- _Assigned task_: Exactly retype the lines of the material from its first line to the line with "Estimate the wall time of this run.", including both.

- _Dataset excerpts_:
==*==

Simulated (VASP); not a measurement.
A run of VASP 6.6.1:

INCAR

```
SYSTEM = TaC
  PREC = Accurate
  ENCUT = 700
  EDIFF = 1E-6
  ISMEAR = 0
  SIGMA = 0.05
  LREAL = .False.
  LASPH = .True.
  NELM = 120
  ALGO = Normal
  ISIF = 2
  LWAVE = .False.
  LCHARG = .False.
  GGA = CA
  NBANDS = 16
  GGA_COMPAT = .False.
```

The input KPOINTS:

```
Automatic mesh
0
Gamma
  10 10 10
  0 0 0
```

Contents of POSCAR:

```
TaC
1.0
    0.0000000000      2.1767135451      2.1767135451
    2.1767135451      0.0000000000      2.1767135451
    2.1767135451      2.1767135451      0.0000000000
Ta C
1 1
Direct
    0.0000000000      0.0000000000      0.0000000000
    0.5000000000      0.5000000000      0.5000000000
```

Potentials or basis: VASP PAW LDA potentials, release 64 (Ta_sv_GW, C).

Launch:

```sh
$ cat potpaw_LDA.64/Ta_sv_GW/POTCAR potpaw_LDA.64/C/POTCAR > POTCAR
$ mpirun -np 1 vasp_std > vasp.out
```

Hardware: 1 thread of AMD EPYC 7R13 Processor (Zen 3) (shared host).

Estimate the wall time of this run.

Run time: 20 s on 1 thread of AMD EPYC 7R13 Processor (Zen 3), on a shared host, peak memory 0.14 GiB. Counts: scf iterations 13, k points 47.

==*==

- _Answer box_:
Simulated (VASP); not a measurement.
A run of VASP 6.6.1:

INCAR

```
SYSTEM = TaC
  PREC = Accurate
  ENCUT = 700
  EDIFF = 1E-6
  ISMEAR = 0
  SIGMA = 0.05
  LREAL = .False.
  LASPH = .True.
  NELM = 120
  ALGO = Normal
  ISIF = 2
  LWAVE = .False.
  LCHARG = .False.
  GGA = CA
  NBANDS = 16
  GGA_COMPAT = .False.
```

The input KPOINTS:

```
Automatic mesh
0
Gamma
  10 10 10
  0 0 0
```

Contents of POSCAR:

```
TaC
1.0
    0.0000000000      2.1767135451      2.1767135451
    2.1767135451      0.0000000000      2.1767135451
    2.1767135451      2.1767135451      0.0000000000
Ta C
1 1
Direct
    0.0000000000      0.0000000000      0.0000000000
    0.5000000000      0.5000000000      0.5000000000
```

Potentials or basis: VASP PAW LDA potentials, release 64 (Ta_sv_GW, C).

Launch:

```sh
$ cat potpaw_LDA.64/Ta_sv_GW/POTCAR potpaw_LDA.64/C/POTCAR > POTCAR
$ mpirun -np 1 vasp_std > vasp.out
```

Hardware: 1 thread of AMD EPYC 7R13 Processor (Zen 3) (shared host).

Estimate the wall time of this run.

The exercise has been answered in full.